◆ ◆ ◆
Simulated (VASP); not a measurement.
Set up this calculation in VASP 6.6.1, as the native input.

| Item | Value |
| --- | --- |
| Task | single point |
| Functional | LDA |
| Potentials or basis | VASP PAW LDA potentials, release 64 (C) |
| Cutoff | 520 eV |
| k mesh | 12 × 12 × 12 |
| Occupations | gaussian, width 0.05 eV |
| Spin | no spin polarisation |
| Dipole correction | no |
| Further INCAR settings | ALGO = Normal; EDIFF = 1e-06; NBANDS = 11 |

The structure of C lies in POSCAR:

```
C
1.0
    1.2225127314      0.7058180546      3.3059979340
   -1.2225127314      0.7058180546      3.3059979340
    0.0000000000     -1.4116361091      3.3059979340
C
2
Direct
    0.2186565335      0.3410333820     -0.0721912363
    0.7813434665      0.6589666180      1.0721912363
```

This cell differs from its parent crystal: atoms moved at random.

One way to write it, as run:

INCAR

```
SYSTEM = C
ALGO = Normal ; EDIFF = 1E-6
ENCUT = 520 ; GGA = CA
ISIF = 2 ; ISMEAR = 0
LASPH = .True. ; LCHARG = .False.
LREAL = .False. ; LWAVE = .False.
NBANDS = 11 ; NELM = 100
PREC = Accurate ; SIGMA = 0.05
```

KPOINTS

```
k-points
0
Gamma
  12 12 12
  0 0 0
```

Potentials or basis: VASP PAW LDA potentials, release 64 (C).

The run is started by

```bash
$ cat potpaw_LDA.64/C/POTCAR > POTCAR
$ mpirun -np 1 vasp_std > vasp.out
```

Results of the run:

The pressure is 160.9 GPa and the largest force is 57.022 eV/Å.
◆ ◆ ◆

WORK TASK » Say each line again exactly as it appears above.

WORKED SOLUTION »
Simulated (VASP); not a measurement.
Set up this calculation in VASP 6.6.1, as the native input.

| Item | Value |
| --- | --- |
| Task | single point |
| Functional | LDA |
| Potentials or basis | VASP PAW LDA potentials, release 64 (C) |
| Cutoff | 520 eV |
| k mesh | 12 × 12 × 12 |
| Occupations | gaussian, width 0.05 eV |
| Spin | no spin polarisation |
| Dipole correction | no |
| Further INCAR settings | ALGO = Normal; EDIFF = 1e-06; NBANDS = 11 |

The structure of C lies in POSCAR:

```
C
1.0
    1.2225127314      0.7058180546      3.3059979340
   -1.2225127314      0.7058180546      3.3059979340
    0.0000000000     -1.4116361091      3.3059979340
C
2
Direct
    0.2186565335      0.3410333820     -0.0721912363
    0.7813434665      0.6589666180      1.0721912363
```

This cell differs from its parent crystal: atoms moved at random.

One way to write it, as run:

INCAR

```
SYSTEM = C
ALGO = Normal ; EDIFF = 1E-6
ENCUT = 520 ; GGA = CA
ISIF = 2 ; ISMEAR = 0
LASPH = .True. ; LCHARG = .False.
LREAL = .False. ; LWAVE = .False.
NBANDS = 11 ; NELM = 100
PREC = Accurate ; SIGMA = 0.05
```

KPOINTS

```
k-points
0
Gamma
  12 12 12
  0 0 0
```

Potentials or basis: VASP PAW LDA potentials, release 64 (C).

The run is started by

```bash
$ cat potpaw_LDA.64/C/POTCAR > POTCAR
$ mpirun -np 1 vasp_std > vasp.out
```

Results of the run:

The pressure is 160.9 GPa and the largest force is 57.022 eV/Å.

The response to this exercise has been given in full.